Return every line of the listing below, unchanged, from its first line to the line holding "Method of the", that line included.

__________
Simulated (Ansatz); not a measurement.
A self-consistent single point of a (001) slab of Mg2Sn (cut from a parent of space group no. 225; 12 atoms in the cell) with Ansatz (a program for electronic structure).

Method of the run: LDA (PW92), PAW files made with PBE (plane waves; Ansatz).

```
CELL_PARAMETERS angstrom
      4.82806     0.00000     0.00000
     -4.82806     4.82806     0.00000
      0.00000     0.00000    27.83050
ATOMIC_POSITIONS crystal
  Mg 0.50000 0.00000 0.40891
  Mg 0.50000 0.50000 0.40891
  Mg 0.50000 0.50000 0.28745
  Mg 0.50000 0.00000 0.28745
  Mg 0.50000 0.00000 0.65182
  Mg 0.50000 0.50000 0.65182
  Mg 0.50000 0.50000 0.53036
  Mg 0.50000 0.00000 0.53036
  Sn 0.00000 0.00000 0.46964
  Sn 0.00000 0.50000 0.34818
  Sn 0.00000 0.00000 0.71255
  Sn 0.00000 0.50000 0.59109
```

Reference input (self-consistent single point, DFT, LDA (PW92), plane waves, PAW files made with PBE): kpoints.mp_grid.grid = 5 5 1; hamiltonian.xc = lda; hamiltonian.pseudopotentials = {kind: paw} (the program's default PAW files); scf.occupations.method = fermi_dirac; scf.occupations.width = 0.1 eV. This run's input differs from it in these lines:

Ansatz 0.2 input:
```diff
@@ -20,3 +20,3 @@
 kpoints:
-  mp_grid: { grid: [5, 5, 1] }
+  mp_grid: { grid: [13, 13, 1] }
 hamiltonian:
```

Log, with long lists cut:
__________

### SOLUTION
Simulated (Ansatz); not a measurement.
A self-consistent single point of a (001) slab of Mg2Sn (cut from a parent of space group no. 225; 12 atoms in the cell) with Ansatz (a program for electronic structure).

Method of the run: LDA (PW92), PAW files made with PBE (plane waves; Ansatz).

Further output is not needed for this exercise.